- Records provided -
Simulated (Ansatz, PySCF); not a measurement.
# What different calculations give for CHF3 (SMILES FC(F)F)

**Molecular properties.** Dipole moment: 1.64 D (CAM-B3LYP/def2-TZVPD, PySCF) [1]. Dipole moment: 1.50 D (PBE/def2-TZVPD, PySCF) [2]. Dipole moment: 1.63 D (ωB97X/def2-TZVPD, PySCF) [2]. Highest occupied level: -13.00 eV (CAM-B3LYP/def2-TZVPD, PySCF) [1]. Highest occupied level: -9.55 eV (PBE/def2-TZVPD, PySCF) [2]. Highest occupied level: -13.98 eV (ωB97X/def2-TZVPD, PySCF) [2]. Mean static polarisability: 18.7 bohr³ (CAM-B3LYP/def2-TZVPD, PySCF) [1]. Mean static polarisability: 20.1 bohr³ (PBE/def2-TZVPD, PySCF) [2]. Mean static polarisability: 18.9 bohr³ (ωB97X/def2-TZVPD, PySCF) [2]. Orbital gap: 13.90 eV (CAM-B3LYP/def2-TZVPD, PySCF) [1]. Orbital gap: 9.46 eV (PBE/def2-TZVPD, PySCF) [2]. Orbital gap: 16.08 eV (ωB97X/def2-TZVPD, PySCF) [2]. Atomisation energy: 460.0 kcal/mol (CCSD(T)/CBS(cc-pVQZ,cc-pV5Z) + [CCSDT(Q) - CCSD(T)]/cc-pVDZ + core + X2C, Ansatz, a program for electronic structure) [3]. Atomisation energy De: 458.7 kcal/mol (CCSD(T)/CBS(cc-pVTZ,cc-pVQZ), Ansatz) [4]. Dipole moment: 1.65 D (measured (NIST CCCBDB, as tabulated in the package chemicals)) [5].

- Action item -
Repeat each line of the data above, exactly as it appears, from the first through the line that contains "# What different".

- Written response -
Simulated (Ansatz, PySCF); not a measurement.
# What different calculations give for CHF3 (SMILES FC(F)F)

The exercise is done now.